◆ Work request:
Copy out the entries exactly, from the first line to the last.

◆ Record set:
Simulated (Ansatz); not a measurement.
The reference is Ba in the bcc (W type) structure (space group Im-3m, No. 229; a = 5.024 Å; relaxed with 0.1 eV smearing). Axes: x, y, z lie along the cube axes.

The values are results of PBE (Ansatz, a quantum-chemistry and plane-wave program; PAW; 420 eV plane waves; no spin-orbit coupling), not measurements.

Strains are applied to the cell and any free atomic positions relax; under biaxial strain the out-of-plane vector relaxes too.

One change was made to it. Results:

◆ Response:
Simulated (Ansatz); not a measurement.
The reference is Ba in the bcc (W type) structure (space group Im-3m, No. 229; a = 5.024 Å; relaxed with 0.1 eV smearing). Axes: x, y, z lie along the cube axes.

The values are results of PBE (Ansatz, a quantum-chemistry and plane-wave program; PAW; 420 eV plane waves; no spin-orbit coupling), not measurements.

Strains are applied to the cell and any free atomic positions relax; under biaxial strain the out-of-plane vector relaxes too.

One change was made to it. Results:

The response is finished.